→ Information given:
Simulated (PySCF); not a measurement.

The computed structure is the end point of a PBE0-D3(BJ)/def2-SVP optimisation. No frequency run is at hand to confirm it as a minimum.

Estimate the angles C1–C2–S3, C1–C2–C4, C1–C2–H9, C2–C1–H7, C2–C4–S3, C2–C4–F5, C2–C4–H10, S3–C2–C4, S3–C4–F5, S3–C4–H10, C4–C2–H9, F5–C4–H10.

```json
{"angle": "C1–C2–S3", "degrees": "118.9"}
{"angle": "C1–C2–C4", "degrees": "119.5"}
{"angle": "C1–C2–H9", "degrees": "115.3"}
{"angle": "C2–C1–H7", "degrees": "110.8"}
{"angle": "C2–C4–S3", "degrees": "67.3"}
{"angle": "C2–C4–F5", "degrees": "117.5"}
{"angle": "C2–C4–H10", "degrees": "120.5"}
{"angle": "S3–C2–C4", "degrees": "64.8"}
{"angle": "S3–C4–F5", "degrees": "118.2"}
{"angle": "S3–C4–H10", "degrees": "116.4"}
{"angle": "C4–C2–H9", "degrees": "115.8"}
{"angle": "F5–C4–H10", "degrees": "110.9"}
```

→ Brief: Starting with the first line of the listing, output each line exactly until you have included the one containing "The computed structure".

→ Your response:
Simulated (PySCF); not a measurement.

The computed structure is the end point of a PBE0-D3(BJ)/def2-SVP optimisation. No frequency run is at hand to confirm it as a minimum.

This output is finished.